**Entries provided**.
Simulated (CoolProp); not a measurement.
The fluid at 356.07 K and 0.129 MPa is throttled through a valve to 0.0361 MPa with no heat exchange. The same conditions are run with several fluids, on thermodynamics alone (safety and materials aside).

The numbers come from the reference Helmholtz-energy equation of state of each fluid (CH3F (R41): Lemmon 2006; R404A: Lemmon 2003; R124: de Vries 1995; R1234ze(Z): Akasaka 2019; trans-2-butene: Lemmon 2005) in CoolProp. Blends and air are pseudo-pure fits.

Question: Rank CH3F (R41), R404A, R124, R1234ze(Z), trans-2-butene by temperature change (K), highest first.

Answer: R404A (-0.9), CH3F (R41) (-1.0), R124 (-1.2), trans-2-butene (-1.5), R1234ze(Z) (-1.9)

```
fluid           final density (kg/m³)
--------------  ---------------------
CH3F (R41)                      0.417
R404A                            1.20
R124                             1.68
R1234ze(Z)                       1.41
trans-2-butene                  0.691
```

**Assigned task**. Using the data above, restate word for word the lines from its opening line through the line that contains "The fluid at", and no more.

**Your solution**.
Simulated (CoolProp); not a measurement.
The fluid at 356.07 K and 0.129 MPa is throttled through a valve to 0.0361 MPa with no heat exchange. The same conditions are run with several fluids, on thermodynamics alone (safety and materials aside).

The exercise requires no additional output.